[RECORDS SHOWN]
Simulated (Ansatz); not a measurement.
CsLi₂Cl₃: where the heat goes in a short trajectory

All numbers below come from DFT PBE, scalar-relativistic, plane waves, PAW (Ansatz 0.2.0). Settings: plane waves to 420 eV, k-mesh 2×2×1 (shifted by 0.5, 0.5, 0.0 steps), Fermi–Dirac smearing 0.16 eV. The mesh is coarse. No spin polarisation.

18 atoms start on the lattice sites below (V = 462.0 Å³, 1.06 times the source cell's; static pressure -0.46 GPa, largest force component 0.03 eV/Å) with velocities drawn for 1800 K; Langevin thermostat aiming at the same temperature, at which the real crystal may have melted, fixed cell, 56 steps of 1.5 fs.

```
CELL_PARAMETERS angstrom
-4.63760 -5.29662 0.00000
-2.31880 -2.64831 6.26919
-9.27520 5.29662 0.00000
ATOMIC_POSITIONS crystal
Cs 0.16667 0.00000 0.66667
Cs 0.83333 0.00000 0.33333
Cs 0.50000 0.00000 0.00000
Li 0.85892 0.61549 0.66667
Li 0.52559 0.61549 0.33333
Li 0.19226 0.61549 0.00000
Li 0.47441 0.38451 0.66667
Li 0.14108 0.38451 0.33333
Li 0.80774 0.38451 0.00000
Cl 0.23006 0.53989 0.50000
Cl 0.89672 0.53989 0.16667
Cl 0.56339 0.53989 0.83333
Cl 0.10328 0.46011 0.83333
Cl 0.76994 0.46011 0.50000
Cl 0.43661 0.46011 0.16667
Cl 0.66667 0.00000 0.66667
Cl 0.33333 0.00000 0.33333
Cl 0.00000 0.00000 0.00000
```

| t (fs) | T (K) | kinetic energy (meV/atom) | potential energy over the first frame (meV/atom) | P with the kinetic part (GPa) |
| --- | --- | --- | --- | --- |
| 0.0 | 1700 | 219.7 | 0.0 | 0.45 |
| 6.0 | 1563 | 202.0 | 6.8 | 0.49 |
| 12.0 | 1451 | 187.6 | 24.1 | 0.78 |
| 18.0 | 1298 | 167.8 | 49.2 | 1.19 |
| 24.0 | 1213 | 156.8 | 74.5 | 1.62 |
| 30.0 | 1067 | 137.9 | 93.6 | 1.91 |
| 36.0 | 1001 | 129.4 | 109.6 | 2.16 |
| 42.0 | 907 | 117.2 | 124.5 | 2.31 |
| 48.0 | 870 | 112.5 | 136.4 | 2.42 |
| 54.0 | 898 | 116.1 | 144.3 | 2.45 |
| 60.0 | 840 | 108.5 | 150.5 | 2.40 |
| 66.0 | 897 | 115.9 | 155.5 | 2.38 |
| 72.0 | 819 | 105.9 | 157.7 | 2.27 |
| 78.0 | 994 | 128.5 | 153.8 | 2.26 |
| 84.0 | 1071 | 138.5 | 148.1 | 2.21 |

[ACTIVITY] Look back at the data above. Transcribe exactly the lines starting at the line that contains "24.1 | 0.78 |" and ending at the line that contains "153.8 | 2.26 |".

[ANSWER AREA]
| 12.0 | 1451 | 187.6 | 24.1 | 0.78 |
| 18.0 | 1298 | 167.8 | 49.2 | 1.19 |
| 24.0 | 1213 | 156.8 | 74.5 | 1.62 |
| 30.0 | 1067 | 137.9 | 93.6 | 1.91 |
| 36.0 | 1001 | 129.4 | 109.6 | 2.16 |
| 42.0 | 907 | 117.2 | 124.5 | 2.31 |
| 48.0 | 870 | 112.5 | 136.4 | 2.42 |
| 54.0 | 898 | 116.1 | 144.3 | 2.45 |
| 60.0 | 840 | 108.5 | 150.5 | 2.40 |
| 66.0 | 897 | 115.9 | 155.5 | 2.38 |
| 72.0 | 819 | 105.9 | 157.7 | 2.27 |
| 78.0 | 994 | 128.5 | 153.8 | 2.26 |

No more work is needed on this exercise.